[Activity]: What appears from the first line of the records below through the line containing "The in-plane vectors" must be reproduced verbatim.

++++++++++
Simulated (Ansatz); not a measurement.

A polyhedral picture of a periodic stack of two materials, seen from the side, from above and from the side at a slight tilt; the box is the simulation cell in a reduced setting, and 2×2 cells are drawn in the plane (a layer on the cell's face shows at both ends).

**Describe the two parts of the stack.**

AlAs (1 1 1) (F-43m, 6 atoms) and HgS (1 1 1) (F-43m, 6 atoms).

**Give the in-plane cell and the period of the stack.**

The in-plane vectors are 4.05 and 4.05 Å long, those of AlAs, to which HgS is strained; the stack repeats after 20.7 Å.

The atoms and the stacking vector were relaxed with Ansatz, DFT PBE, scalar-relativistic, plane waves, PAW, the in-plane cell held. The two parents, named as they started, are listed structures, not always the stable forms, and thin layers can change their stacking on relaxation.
++++++++++

[Result]:
Simulated (Ansatz); not a measurement.

A polyhedral picture of a periodic stack of two materials, seen from the side, from above and from the side at a slight tilt; the box is the simulation cell in a reduced setting, and 2×2 cells are drawn in the plane (a layer on the cell's face shows at both ends).

**Describe the two parts of the stack.**

AlAs (1 1 1) (F-43m, 6 atoms) and HgS (1 1 1) (F-43m, 6 atoms).

**Give the in-plane cell and the period of the stack.**

The in-plane vectors are 4.05 and 4.05 Å long, those of AlAs, to which HgS is strained; the stack repeats after 20.7 Å.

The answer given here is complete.